Below are some records; print every one of them exactly.

┌─ INFORMATION

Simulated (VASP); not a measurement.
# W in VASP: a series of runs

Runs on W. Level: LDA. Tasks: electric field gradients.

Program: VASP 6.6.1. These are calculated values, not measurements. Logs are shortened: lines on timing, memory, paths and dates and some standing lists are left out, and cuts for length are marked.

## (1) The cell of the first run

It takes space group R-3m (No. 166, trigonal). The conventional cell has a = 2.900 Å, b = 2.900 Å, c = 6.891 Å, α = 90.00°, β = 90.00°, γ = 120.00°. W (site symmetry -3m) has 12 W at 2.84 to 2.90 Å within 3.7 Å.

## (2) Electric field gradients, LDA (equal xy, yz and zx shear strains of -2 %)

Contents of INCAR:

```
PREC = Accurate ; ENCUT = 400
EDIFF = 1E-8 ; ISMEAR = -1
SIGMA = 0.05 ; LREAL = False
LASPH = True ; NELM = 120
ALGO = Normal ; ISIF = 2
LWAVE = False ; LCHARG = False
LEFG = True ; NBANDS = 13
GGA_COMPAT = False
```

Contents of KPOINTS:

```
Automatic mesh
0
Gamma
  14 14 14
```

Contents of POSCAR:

└─

* **TASK RESULT**
Simulated (VASP); not a measurement.
# W in VASP: a series of runs

Runs on W. Level: LDA. Tasks: electric field gradients.

Program: VASP 6.6.1. These are calculated values, not measurements. Logs are shortened: lines on timing, memory, paths and dates and some standing lists are left out, and cuts for length are marked.

## (1) The cell of the first run

It takes space group R-3m (No. 166, trigonal). The conventional cell has a = 2.900 Å, b = 2.900 Å, c = 6.891 Å, α = 90.00°, β = 90.00°, γ = 120.00°. W (site symmetry -3m) has 12 W at 2.84 to 2.90 Å within 3.7 Å.

## (2) Electric field gradients, LDA (equal xy, yz and zx shear strains of -2 %)

Contents of INCAR:

```
PREC = Accurate ; ENCUT = 400
EDIFF = 1E-8 ; ISMEAR = -1
SIGMA = 0.05 ; LREAL = False
LASPH = True ; NELM = 120
ALGO = Normal ; ISIF = 2
LWAVE = False ; LCHARG = False
LEFG = True ; NBANDS = 13
GGA_COMPAT = False
```

Contents of KPOINTS:

```
Automatic mesh
0
Gamma
  14 14 14
```

Contents of POSCAR:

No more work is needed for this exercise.